[Opening Given information section]
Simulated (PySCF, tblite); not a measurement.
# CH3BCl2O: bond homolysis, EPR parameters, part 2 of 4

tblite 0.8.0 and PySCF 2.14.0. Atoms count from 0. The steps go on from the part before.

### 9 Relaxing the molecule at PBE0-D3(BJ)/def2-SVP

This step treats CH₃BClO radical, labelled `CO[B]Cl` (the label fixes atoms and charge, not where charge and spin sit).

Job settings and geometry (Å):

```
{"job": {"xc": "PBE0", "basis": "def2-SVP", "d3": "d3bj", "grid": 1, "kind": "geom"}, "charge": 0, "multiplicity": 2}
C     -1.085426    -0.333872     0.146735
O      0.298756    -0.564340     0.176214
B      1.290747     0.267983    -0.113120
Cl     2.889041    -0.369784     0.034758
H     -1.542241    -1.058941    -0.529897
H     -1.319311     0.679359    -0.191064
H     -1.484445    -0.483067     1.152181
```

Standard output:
[Closing Given information section]

▶ _Brief_: Repeat the material above in full. Match it exactly.

▶ _Answer space_:
Simulated (PySCF, tblite); not a measurement.
# CH3BCl2O: bond homolysis, EPR parameters, part 2 of 4

tblite 0.8.0 and PySCF 2.14.0. Atoms count from 0. The steps go on from the part before.

### 9 Relaxing the molecule at PBE0-D3(BJ)/def2-SVP

This step treats CH₃BClO radical, labelled `CO[B]Cl` (the label fixes atoms and charge, not where charge and spin sit).

Job settings and geometry (Å):

```
{"job": {"xc": "PBE0", "basis": "def2-SVP", "d3": "d3bj", "grid": 1, "kind": "geom"}, "charge": 0, "multiplicity": 2}
C     -1.085426    -0.333872     0.146735
O      0.298756    -0.564340     0.176214
B      1.290747     0.267983    -0.113120
Cl     2.889041    -0.369784     0.034758
H     -1.542241    -1.058941    -0.529897
H     -1.319311     0.679359    -0.191064
H     -1.484445    -0.483067     1.152181
```

Standard output:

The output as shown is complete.